▬▬▬▬▬▬▬▬▬▬
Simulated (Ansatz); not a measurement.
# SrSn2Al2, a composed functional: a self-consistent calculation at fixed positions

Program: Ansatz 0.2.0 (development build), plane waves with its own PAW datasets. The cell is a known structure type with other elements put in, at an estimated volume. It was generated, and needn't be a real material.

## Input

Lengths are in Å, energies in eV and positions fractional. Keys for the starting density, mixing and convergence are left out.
▬▬▬▬▬▬▬▬▬▬

Requirement
Every line of the material is to be set down again verbatim.

Problem solution
Simulated (Ansatz); not a measurement.
# SrSn2Al2, a composed functional: a self-consistent calculation at fixed positions

Program: Ansatz 0.2.0 (development build), plane waves with its own PAW datasets. The cell is a known structure type with other elements put in, at an estimated volume. It was generated, and needn't be a real material.

## Input

Lengths are in Å, energies in eV and positions fractional. Keys for the starting density, mixing and convergence are left out.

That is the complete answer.